From the first line of the data through the line containing "Q: How much", return each line exactly.

╭─ AVAILABLE DATA

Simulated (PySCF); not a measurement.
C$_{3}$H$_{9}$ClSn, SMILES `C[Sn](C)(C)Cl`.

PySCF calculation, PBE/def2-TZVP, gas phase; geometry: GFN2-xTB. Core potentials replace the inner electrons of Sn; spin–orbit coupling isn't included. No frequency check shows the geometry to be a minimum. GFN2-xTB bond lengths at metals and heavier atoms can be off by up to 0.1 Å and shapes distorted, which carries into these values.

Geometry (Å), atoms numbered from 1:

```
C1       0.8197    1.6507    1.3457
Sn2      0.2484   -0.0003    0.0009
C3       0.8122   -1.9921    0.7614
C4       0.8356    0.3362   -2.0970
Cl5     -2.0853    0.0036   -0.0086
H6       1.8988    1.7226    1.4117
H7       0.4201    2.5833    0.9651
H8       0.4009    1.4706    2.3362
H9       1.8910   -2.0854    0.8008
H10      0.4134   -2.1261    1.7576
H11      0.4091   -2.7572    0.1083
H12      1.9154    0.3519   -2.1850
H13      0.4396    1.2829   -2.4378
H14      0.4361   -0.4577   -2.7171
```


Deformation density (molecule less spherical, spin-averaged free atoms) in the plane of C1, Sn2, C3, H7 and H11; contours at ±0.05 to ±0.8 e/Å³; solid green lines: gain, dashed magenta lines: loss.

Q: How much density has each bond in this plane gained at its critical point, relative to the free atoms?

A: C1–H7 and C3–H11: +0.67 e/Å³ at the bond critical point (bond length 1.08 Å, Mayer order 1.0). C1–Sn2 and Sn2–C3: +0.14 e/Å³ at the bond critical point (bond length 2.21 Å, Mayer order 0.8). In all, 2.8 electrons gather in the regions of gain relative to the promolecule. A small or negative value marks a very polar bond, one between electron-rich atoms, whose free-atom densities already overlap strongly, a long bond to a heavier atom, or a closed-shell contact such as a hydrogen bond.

╰─

EXERCISE SOLUTION
Simulated (PySCF); not a measurement.
C$_{3}$H$_{9}$ClSn, SMILES `C[Sn](C)(C)Cl`.

PySCF calculation, PBE/def2-TZVP, gas phase; geometry: GFN2-xTB. Core potentials replace the inner electrons of Sn; spin–orbit coupling isn't included. No frequency check shows the geometry to be a minimum. GFN2-xTB bond lengths at metals and heavier atoms can be off by up to 0.1 Å and shapes distorted, which carries into these values.

Geometry (Å), atoms numbered from 1:

```
C1       0.8197    1.6507    1.3457
Sn2      0.2484   -0.0003    0.0009
C3       0.8122   -1.9921    0.7614
C4       0.8356    0.3362   -2.0970
Cl5     -2.0853    0.0036   -0.0086
H6       1.8988    1.7226    1.4117
H7       0.4201    2.5833    0.9651
H8       0.4009    1.4706    2.3362
H9       1.8910   -2.0854    0.8008
H10      0.4134   -2.1261    1.7576
H11      0.4091   -2.7572    0.1083
H12      1.9154    0.3519   -2.1850
H13      0.4396    1.2829   -2.4378
H14      0.4361   -0.4577   -2.7171
```


Deformation density (molecule less spherical, spin-averaged free atoms) in the plane of C1, Sn2, C3, H7 and H11; contours at ±0.05 to ±0.8 e/Å³; solid green lines: gain, dashed magenta lines: loss.

Q: How much density has each bond in this plane gained at its critical point, relative to the free atoms?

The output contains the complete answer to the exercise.